-- Action item --
With the line that contains "These are results" as the final line, return every line from the start of the data below exactly.

-- Provided records --
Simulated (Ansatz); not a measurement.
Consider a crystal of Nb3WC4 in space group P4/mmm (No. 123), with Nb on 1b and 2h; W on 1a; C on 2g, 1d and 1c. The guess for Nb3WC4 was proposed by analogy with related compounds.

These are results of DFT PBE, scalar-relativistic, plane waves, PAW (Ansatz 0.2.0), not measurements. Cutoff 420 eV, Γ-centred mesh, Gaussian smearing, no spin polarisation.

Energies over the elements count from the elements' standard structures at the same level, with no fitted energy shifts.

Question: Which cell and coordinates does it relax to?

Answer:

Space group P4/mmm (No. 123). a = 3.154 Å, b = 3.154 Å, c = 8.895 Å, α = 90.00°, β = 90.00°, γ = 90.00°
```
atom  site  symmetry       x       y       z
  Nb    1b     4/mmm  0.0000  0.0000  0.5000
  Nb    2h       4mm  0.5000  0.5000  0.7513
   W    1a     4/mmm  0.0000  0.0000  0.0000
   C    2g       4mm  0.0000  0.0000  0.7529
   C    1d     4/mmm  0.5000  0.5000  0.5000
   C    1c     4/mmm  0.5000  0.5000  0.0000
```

-- Solution --
Simulated (Ansatz); not a measurement.
Consider a crystal of Nb3WC4 in space group P4/mmm (No. 123), with Nb on 1b and 2h; W on 1a; C on 2g, 1d and 1c. The guess for Nb3WC4 was proposed by analogy with related compounds.

These are results of DFT PBE, scalar-relativistic, plane waves, PAW (Ansatz 0.2.0), not measurements. Cutoff 420 eV, Γ-centred mesh, Gaussian smearing, no spin polarisation.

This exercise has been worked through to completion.